GIVEN ENTRIES below:
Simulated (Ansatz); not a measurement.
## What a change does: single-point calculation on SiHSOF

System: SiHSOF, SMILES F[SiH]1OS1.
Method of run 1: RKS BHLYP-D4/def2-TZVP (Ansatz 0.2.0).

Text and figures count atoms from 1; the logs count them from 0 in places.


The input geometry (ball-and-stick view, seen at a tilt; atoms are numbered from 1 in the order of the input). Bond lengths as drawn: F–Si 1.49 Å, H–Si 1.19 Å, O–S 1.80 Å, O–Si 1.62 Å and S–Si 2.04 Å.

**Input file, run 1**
End of GIVEN ENTRIES.

| ASSIGNMENT |
Would you reproduce all the entries exactly?

| ANSWER SPACE |
Simulated (Ansatz); not a measurement.
## What a change does: single-point calculation on SiHSOF

System: SiHSOF, SMILES F[SiH]1OS1.
Method of run 1: RKS BHLYP-D4/def2-TZVP (Ansatz 0.2.0).

Text and figures count atoms from 1; the logs count them from 0 in places.


The input geometry (ball-and-stick view, seen at a tilt; atoms are numbered from 1 in the order of the input). Bond lengths as drawn: F–Si 1.49 Å, H–Si 1.19 Å, O–S 1.80 Å, O–Si 1.62 Å and S–Si 2.04 Å.

**Input file, run 1**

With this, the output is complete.